-- RAW DATA follows --

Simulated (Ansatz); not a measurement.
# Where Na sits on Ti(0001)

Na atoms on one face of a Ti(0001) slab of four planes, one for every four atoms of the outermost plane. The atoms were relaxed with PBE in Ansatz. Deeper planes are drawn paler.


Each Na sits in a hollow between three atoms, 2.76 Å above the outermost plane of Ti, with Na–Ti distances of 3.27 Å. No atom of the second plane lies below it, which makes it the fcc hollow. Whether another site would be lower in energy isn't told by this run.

-- RAW DATA concluded --

ASSIGNED TASK ->
From the very first line of the records down to the line with "Na atoms on", please write out each line exactly, including both ends and no other lines.

RESULT ->
Simulated (Ansatz); not a measurement.
# Where Na sits on Ti(0001)

Na atoms on one face of a Ti(0001) slab of four planes, one for every four atoms of the outermost plane. The atoms were relaxed with PBE in Ansatz. Deeper planes are drawn paler.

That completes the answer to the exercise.